[REQUIREMENT] The lines from the start of the data through the line with "Theory: Elk 11.2.3" are to be returned verbatim; all later lines are to be omitted.

[INFORMATION SUPPLIED]
━━━━━━━━━━

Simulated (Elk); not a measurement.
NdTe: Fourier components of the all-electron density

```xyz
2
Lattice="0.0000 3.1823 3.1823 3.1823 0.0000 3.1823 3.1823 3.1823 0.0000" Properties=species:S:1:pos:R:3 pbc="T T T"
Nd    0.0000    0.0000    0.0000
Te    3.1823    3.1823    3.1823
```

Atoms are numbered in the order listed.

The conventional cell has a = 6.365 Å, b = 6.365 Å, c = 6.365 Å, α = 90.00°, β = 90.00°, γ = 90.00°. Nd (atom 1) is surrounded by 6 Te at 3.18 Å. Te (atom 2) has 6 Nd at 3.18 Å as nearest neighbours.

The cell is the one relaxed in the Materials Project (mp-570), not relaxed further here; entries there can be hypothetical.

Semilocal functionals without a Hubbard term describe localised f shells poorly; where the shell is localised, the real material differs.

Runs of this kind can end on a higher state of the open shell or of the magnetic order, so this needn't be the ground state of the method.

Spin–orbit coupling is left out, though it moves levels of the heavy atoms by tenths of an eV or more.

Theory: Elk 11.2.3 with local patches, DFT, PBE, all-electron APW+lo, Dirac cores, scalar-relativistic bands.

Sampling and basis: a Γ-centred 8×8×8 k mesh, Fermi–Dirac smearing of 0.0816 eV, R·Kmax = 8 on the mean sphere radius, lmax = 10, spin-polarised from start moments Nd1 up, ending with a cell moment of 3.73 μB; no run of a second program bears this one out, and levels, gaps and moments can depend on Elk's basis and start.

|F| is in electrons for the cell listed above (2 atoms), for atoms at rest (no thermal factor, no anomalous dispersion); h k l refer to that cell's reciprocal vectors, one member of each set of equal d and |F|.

━━━━━━━━━━

[ANSWER SECTION]
Simulated (Elk); not a measurement.
NdTe: Fourier components of the all-electron density

```xyz
2
Lattice="0.0000 3.1823 3.1823 3.1823 0.0000 3.1823 3.1823 3.1823 0.0000" Properties=species:S:1:pos:R:3 pbc="T T T"
Nd    0.0000    0.0000    0.0000
Te    3.1823    3.1823    3.1823
```

Atoms are numbered in the order listed.

The conventional cell has a = 6.365 Å, b = 6.365 Å, c = 6.365 Å, α = 90.00°, β = 90.00°, γ = 90.00°. Nd (atom 1) is surrounded by 6 Te at 3.18 Å. Te (atom 2) has 6 Nd at 3.18 Å as nearest neighbours.

The cell is the one relaxed in the Materials Project (mp-570), not relaxed further here; entries there can be hypothetical.

Semilocal functionals without a Hubbard term describe localised f shells poorly; where the shell is localised, the real material differs.

Runs of this kind can end on a higher state of the open shell or of the magnetic order, so this needn't be the ground state of the method.

Spin–orbit coupling is left out, though it moves levels of the heavy atoms by tenths of an eV or more.

Theory: Elk 11.2.3 with local patches, DFT, PBE, all-electron APW+lo, Dirac cores, scalar-relativistic bands.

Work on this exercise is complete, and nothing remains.